Work instruction
Reproduce verbatim the lines of the material below, starting at the line with "Solution. K_V = 210, K_R" and ending at the line with "Solution. E = 9KG/(3K", both inclusive; skip the rest.

####

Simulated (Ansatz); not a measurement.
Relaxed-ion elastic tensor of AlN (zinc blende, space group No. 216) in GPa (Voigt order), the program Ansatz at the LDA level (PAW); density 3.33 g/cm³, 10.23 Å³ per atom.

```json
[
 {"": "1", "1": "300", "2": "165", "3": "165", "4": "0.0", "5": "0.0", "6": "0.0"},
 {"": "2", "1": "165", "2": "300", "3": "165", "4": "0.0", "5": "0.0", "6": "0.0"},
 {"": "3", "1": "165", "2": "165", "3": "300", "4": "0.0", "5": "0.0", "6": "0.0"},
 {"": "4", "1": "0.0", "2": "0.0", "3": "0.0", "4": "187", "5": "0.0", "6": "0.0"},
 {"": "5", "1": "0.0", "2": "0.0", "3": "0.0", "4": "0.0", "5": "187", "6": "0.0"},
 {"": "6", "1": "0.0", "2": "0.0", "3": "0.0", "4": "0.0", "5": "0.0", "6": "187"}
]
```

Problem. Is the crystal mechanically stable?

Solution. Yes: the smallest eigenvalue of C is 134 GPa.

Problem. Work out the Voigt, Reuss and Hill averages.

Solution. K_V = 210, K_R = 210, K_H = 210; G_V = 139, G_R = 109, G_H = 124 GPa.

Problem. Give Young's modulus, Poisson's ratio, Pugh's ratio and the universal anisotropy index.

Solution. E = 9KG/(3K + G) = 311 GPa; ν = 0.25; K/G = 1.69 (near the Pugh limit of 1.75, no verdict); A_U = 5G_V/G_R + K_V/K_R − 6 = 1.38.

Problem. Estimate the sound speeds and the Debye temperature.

####

Answer box
Solution. K_V = 210, K_R = 210, K_H = 210; G_V = 139, G_R = 109, G_H = 124 GPa.

Problem. Give Young's modulus, Poisson's ratio, Pugh's ratio and the universal anisotropy index.

Solution. E = 9KG/(3K + G) = 311 GPa; ν = 0.25; K/G = 1.69 (near the Pugh limit of 1.75, no verdict); A_U = 5G_V/G_R + K_V/K_R − 6 = 1.38.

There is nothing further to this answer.